**Assigned task**
Each line from the start of the records through the line containing "Is this structure" is to be transcribed exactly, and no other line is to be included.

**Available data**
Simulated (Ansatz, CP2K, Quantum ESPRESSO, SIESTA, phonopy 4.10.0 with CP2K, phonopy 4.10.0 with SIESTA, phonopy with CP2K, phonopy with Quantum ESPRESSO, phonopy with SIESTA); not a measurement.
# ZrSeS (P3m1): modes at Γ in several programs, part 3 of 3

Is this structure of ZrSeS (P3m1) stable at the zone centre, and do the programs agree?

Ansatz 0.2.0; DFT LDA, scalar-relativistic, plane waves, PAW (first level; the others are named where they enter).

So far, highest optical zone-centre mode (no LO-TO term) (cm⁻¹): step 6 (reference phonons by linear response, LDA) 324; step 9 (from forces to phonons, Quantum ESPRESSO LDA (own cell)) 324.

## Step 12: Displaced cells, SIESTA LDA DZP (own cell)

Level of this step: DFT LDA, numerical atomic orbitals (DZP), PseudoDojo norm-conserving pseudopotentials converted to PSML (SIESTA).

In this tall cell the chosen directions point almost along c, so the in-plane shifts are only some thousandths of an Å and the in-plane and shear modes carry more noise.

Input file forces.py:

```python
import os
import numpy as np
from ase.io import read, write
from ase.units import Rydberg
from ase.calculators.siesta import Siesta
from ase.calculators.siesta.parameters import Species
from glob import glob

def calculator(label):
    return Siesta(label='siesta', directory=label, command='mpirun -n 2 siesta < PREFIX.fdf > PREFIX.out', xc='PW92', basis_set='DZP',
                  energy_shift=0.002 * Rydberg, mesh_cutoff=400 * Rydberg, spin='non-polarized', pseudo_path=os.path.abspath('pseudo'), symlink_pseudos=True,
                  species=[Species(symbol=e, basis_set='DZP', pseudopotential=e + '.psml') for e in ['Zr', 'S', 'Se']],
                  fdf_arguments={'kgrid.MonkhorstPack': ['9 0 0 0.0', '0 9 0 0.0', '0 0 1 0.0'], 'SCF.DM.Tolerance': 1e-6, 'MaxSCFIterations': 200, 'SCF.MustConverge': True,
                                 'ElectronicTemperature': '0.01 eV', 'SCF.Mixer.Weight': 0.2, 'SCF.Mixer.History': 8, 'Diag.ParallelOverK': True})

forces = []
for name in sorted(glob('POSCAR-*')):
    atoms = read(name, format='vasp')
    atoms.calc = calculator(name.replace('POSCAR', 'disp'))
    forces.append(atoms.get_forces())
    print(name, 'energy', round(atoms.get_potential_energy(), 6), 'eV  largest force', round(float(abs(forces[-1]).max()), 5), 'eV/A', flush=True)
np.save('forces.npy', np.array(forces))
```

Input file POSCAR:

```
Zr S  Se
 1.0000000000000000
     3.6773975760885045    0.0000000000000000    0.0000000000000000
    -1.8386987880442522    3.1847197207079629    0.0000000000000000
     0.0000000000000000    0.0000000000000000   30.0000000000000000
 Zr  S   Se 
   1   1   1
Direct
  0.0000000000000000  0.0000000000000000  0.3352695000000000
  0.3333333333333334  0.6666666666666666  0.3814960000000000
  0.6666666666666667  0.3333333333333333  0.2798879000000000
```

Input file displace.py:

**Exercise result**
Simulated (Ansatz, CP2K, Quantum ESPRESSO, SIESTA, phonopy 4.10.0 with CP2K, phonopy 4.10.0 with SIESTA, phonopy with CP2K, phonopy with Quantum ESPRESSO, phonopy with SIESTA); not a measurement.
# ZrSeS (P3m1): modes at Γ in several programs, part 3 of 3

Is this structure of ZrSeS (P3m1) stable at the zone centre, and do the programs agree?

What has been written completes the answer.